# WORK REQUEST
Repeat the material below. Keep every line exactly as written.

# DATA LISTING
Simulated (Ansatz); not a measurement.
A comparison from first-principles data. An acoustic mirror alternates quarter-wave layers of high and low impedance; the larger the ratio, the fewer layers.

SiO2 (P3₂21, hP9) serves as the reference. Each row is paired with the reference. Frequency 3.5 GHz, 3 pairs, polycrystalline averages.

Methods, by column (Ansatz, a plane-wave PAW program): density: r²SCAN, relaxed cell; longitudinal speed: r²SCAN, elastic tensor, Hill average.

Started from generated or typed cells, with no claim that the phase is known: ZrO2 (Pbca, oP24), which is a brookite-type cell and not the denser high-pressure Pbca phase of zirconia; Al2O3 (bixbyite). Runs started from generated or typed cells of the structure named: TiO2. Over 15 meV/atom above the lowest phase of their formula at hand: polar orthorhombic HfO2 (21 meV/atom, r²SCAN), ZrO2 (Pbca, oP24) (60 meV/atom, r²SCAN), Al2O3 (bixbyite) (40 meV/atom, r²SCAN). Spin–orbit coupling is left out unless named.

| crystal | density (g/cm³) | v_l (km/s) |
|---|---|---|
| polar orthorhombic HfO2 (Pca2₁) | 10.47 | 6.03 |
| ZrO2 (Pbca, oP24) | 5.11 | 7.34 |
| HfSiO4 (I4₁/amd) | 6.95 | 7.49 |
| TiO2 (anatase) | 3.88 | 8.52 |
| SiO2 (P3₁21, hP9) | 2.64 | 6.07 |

# REPLY
Simulated (Ansatz); not a measurement.
A comparison from first-principles data. An acoustic mirror alternates quarter-wave layers of high and low impedance; the larger the ratio, the fewer layers.

SiO2 (P3₂21, hP9) serves as the reference. Each row is paired with the reference. Frequency 3.5 GHz, 3 pairs, polycrystalline averages.

Methods, by column (Ansatz, a plane-wave PAW program): density: r²SCAN, relaxed cell; longitudinal speed: r²SCAN, elastic tensor, Hill average.

Started from generated or typed cells, with no claim that the phase is known: ZrO2 (Pbca, oP24), which is a brookite-type cell and not the denser high-pressure Pbca phase of zirconia; Al2O3 (bixbyite). Runs started from generated or typed cells of the structure named: TiO2. Over 15 meV/atom above the lowest phase of their formula at hand: polar orthorhombic HfO2 (21 meV/atom, r²SCAN), ZrO2 (Pbca, oP24) (60 meV/atom, r²SCAN), Al2O3 (bixbyite) (40 meV/atom, r²SCAN). Spin–orbit coupling is left out unless named.

| crystal | density (g/cm³) | v_l (km/s) |
|---|---|---|
| polar orthorhombic HfO2 (Pca2₁) | 10.47 | 6.03 |
| ZrO2 (Pbca, oP24) | 5.11 | 7.34 |
| HfSiO4 (I4₁/amd) | 6.95 | 7.49 |
| TiO2 (anatase) | 3.88 | 8.52 |
| SiO2 (P3₁21, hP9) | 2.64 | 6.07 |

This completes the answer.